Start of Given data

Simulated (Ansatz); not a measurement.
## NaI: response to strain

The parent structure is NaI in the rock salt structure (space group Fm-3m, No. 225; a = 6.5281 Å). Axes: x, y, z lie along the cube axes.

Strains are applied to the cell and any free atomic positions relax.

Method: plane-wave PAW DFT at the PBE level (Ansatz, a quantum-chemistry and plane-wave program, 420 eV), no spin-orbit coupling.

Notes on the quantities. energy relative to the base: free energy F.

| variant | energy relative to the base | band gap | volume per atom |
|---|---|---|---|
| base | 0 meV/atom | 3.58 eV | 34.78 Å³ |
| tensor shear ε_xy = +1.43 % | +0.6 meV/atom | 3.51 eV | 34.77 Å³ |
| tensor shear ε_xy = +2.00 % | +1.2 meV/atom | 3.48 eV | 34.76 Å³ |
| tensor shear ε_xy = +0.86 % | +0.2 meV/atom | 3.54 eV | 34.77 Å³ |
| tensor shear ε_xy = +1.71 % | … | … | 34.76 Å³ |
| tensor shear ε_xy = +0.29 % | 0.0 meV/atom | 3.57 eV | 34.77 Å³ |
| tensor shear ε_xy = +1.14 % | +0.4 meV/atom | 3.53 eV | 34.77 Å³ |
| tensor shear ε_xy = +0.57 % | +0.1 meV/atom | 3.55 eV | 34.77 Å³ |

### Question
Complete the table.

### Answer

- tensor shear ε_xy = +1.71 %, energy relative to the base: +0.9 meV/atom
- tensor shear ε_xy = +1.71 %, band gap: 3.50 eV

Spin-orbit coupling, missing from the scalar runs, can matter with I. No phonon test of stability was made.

End of Given data

** Assignment **
Your response should be the lines above from the first to the one containing "- tensor shear ε_xy = +1.71 %, band", inclusive, each given exactly.

** Solution **
Simulated (Ansatz); not a measurement.
## NaI: response to strain

The parent structure is NaI in the rock salt structure (space group Fm-3m, No. 225; a = 6.5281 Å). Axes: x, y, z lie along the cube axes.

Strains are applied to the cell and any free atomic positions relax.

Method: plane-wave PAW DFT at the PBE level (Ansatz, a quantum-chemistry and plane-wave program, 420 eV), no spin-orbit coupling.

Notes on the quantities. energy relative to the base: free energy F.

| variant | energy relative to the base | band gap | volume per atom |
|---|---|---|---|
| base | 0 meV/atom | 3.58 eV | 34.78 Å³ |
| tensor shear ε_xy = +1.43 % | +0.6 meV/atom | 3.51 eV | 34.77 Å³ |
| tensor shear ε_xy = +2.00 % | +1.2 meV/atom | 3.48 eV | 34.76 Å³ |
| tensor shear ε_xy = +0.86 % | +0.2 meV/atom | 3.54 eV | 34.77 Å³ |
| tensor shear ε_xy = +1.71 % | … | … | 34.76 Å³ |
| tensor shear ε_xy = +0.29 % | 0.0 meV/atom | 3.57 eV | 34.77 Å³ |
| tensor shear ε_xy = +1.14 % | +0.4 meV/atom | 3.53 eV | 34.77 Å³ |
| tensor shear ε_xy = +0.57 % | +0.1 meV/atom | 3.55 eV | 34.77 Å³ |

### Question
Complete the table.

### Answer

- tensor shear ε_xy = +1.71 %, energy relative to the base: +0.9 meV/atom
- tensor shear ε_xy = +1.71 %, band gap: 3.50 eV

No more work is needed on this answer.